Information given below:

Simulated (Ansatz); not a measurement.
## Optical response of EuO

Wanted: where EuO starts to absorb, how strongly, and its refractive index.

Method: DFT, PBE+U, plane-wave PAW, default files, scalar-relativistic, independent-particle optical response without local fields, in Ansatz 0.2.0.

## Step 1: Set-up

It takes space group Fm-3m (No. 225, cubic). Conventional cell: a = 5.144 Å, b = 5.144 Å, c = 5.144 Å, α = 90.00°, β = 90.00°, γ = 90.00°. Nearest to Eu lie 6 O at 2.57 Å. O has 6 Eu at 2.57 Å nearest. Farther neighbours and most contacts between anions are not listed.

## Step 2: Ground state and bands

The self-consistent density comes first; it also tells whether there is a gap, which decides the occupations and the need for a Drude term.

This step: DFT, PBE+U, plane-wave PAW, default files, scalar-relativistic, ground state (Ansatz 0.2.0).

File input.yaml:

End of Information given.

If a line comes after the one that contains "This step: DFT, PBE+U, plane-wave", leave it out; return every line of the entries up to that point exactly, starting with the first, with that line included.

* [Solution]
Simulated (Ansatz); not a measurement.
## Optical response of EuO

Wanted: where EuO starts to absorb, how strongly, and its refractive index.

Method: DFT, PBE+U, plane-wave PAW, default files, scalar-relativistic, independent-particle optical response without local fields, in Ansatz 0.2.0.

## Step 1: Set-up

It takes space group Fm-3m (No. 225, cubic). Conventional cell: a = 5.144 Å, b = 5.144 Å, c = 5.144 Å, α = 90.00°, β = 90.00°, γ = 90.00°. Nearest to Eu lie 6 O at 2.57 Å. O has 6 Eu at 2.57 Å nearest. Farther neighbours and most contacts between anions are not listed.

## Step 2: Ground state and bands

The self-consistent density comes first; it also tells whether there is a gap, which decides the occupations and the need for a Drude term.

This step: DFT, PBE+U, plane-wave PAW, default files, scalar-relativistic, ground state (Ansatz 0.2.0).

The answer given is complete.